━━━━━━━━━━━━━━━━
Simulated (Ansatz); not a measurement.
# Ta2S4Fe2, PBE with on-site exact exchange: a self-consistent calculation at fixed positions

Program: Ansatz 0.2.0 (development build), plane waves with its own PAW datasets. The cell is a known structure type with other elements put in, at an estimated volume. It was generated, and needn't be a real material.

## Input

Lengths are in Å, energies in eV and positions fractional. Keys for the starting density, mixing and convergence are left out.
━━━━━━━━━━━━━━━━

[TASK ITEM] Could every entry be given again exactly, with no line skipped?

[YOUR SOLUTION]
Simulated (Ansatz); not a measurement.
# Ta2S4Fe2, PBE with on-site exact exchange: a self-consistent calculation at fixed positions

Program: Ansatz 0.2.0 (development build), plane waves with its own PAW datasets. The cell is a known structure type with other elements put in, at an estimated volume. It was generated, and needn't be a real material.

## Input

Lengths are in Å, energies in eV and positions fractional. Keys for the starting density, mixing and convergence are left out.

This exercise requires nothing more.